(Recorded information):

BEGIN

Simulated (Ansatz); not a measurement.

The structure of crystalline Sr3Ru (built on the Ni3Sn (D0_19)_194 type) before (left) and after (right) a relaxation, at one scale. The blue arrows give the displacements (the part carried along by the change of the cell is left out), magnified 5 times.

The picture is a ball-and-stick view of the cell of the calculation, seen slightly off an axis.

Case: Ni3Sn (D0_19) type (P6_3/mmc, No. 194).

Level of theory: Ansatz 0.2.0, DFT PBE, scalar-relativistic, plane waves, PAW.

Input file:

END

(Exercise):
Begin at the first line of the records above and quote every line verbatim through the one that contains "Level of theory: Ansatz".

(Your solution):
Simulated (Ansatz); not a measurement.

The structure of crystalline Sr3Ru (built on the Ni3Sn (D0_19)_194 type) before (left) and after (right) a relaxation, at one scale. The blue arrows give the displacements (the part carried along by the change of the cell is left out), magnified 5 times.

The picture is a ball-and-stick view of the cell of the calculation, seen slightly off an axis.

Case: Ni3Sn (D0_19) type (P6_3/mmc, No. 194).

Level of theory: Ansatz 0.2.0, DFT PBE, scalar-relativistic, plane waves, PAW.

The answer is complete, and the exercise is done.